Data provided:
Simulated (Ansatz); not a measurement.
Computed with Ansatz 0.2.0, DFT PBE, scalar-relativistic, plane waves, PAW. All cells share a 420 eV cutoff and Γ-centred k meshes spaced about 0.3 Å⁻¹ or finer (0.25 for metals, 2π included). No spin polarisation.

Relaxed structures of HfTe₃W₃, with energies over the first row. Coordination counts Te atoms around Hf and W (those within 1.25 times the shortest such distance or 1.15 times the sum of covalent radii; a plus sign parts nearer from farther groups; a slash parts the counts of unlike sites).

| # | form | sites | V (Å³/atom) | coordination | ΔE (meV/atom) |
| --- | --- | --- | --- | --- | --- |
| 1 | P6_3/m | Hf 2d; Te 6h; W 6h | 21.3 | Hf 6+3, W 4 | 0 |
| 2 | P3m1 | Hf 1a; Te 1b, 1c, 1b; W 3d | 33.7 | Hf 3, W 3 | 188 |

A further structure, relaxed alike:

Activity:
Print the records above verbatim from their first line to the line containing "W 3 | 188 |", both included, and stop there.

Task result:
Simulated (Ansatz); not a measurement.
Computed with Ansatz 0.2.0, DFT PBE, scalar-relativistic, plane waves, PAW. All cells share a 420 eV cutoff and Γ-centred k meshes spaced about 0.3 Å⁻¹ or finer (0.25 for metals, 2π included). No spin polarisation.

Relaxed structures of HfTe₃W₃, with energies over the first row. Coordination counts Te atoms around Hf and W (those within 1.25 times the shortest such distance or 1.15 times the sum of covalent radii; a plus sign parts nearer from farther groups; a slash parts the counts of unlike sites).

| # | form | sites | V (Å³/atom) | coordination | ΔE (meV/atom) |
| --- | --- | --- | --- | --- | --- |
| 1 | P6_3/m | Hf 2d; Te 6h; W 6h | 21.3 | Hf 6+3, W 4 | 0 |
| 2 | P3m1 | Hf 1a; Te 1b, 1c, 1b; W 3d | 33.7 | Hf 3, W 3 | 188 |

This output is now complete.